Work request:
Write out the complete data exactly as written.

───
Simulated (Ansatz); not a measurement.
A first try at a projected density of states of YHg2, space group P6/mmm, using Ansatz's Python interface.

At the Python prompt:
───

Written answer:
Simulated (Ansatz); not a measurement.
A first try at a projected density of states of YHg2, space group P6/mmm, using Ansatz's Python interface.

At the Python prompt:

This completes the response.